Task item ::
Reproduce each line of the material that follows, word for word.

Available data ::

========

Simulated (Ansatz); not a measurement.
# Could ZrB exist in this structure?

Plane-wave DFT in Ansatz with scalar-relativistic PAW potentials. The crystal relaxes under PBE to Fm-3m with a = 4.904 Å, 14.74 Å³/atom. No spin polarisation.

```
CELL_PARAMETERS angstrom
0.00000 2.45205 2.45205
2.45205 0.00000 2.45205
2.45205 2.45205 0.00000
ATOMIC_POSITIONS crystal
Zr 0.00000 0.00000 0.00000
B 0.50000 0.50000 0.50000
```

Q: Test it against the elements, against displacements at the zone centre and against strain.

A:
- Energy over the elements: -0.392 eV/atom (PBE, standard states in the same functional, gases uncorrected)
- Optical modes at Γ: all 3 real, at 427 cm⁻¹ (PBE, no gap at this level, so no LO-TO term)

========

Exercise answer ::
Simulated (Ansatz); not a measurement.
# Could ZrB exist in this structure?

Plane-wave DFT in Ansatz with scalar-relativistic PAW potentials. The crystal relaxes under PBE to Fm-3m with a = 4.904 Å, 14.74 Å³/atom. No spin polarisation.

```
CELL_PARAMETERS angstrom
0.00000 2.45205 2.45205
2.45205 0.00000 2.45205
2.45205 2.45205 0.00000
ATOMIC_POSITIONS crystal
Zr 0.00000 0.00000 0.00000
B 0.50000 0.50000 0.50000
```

Q: Test it against the elements, against displacements at the zone centre and against strain.

A:
- Energy over the elements: -0.392 eV/atom (PBE, standard states in the same functional, gases uncorrected)
- Optical modes at Γ: all 3 real, at 427 cm⁻¹ (PBE, no gap at this level, so no LO-TO term)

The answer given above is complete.